== DATA SUPPLIED ==
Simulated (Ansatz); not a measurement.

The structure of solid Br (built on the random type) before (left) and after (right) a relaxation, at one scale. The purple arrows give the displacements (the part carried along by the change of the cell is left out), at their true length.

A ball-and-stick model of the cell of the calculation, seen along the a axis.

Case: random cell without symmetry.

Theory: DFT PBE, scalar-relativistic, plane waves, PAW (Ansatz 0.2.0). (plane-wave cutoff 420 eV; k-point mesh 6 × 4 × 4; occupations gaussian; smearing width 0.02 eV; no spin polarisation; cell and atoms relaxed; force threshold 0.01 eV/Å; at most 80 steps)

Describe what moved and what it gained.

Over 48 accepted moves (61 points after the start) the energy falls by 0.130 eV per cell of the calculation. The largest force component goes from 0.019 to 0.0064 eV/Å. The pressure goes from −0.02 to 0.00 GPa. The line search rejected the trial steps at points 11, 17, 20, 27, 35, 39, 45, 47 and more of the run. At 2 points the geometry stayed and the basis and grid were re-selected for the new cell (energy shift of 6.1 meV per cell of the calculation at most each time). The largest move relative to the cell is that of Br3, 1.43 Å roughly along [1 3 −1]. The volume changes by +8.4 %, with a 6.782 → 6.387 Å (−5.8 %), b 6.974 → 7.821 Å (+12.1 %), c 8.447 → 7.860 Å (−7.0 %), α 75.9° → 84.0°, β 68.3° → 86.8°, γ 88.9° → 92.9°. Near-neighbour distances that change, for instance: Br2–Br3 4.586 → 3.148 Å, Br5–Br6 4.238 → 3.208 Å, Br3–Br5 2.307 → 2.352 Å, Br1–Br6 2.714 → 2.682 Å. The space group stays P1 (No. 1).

== WORK ITEM ==
Within the material above, copy exactly the lines from the line that holds "Case: random cell without symmetry." up to and including the line that holds "Describe what moved and what it gained.".

== TASK SOLUTION ==
Case: random cell without symmetry.

Theory: DFT PBE, scalar-relativistic, plane waves, PAW (Ansatz 0.2.0). (plane-wave cutoff 420 eV; k-point mesh 6 × 4 × 4; occupations gaussian; smearing width 0.02 eV; no spin polarisation; cell and atoms relaxed; force threshold 0.01 eV/Å; at most 80 steps)

Describe what moved and what it gained.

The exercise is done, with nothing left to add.